Set down, please, exactly the lines below that run from the line with "cell | 38 | 54 |" to the line with "Atom by atom", both lines included.

Listed entries:
=== Section Start ===

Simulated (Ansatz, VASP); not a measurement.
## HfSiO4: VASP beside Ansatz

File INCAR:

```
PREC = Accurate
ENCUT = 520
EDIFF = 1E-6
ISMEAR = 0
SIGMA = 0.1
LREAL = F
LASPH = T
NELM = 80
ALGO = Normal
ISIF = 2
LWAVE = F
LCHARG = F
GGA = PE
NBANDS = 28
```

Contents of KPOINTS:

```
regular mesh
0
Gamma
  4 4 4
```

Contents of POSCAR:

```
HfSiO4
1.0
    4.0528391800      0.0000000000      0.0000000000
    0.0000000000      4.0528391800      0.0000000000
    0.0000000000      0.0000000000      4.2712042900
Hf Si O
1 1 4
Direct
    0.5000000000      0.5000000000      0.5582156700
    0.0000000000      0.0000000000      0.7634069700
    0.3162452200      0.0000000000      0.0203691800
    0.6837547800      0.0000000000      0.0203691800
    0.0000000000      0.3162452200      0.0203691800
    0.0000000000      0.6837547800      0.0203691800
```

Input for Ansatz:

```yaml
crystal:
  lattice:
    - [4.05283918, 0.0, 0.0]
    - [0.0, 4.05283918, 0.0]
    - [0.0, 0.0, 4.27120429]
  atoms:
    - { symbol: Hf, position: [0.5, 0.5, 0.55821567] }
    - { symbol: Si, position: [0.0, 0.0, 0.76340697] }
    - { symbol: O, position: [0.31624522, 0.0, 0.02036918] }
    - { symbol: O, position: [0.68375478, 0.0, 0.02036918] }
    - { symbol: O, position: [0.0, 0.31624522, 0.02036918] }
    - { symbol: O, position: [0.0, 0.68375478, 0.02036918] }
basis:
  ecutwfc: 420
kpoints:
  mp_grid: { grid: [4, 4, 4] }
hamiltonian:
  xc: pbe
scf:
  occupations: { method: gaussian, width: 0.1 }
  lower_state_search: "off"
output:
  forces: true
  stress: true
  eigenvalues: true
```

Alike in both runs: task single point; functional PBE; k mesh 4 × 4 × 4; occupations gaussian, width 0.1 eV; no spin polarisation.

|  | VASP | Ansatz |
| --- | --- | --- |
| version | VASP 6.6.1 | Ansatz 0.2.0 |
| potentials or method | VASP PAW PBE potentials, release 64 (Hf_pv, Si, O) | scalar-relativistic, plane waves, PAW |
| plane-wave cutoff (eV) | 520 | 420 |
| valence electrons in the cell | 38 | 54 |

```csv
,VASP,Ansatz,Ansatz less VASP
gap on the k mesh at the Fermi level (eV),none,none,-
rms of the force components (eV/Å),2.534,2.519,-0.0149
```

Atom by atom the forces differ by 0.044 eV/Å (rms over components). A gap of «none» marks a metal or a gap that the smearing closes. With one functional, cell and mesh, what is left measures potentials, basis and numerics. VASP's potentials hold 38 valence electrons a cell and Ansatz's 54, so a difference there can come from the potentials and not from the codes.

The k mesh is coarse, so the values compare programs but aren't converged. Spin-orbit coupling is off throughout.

=== Section End ===

Written solution:
| valence electrons in the cell | 38 | 54 |

```csv
,VASP,Ansatz,Ansatz less VASP
gap on the k mesh at the Fermi level (eV),none,none,-
rms of the force components (eV/Å),2.534,2.519,-0.0149
```

Atom by atom the forces differ by 0.044 eV/Å (rms over components). A gap of «none» marks a metal or a gap that the smearing closes. With one functional, cell and mesh, what is left measures potentials, basis and numerics. VASP's potentials hold 38 valence electrons a cell and Ansatz's 54, so a difference there can come from the potentials and not from the codes.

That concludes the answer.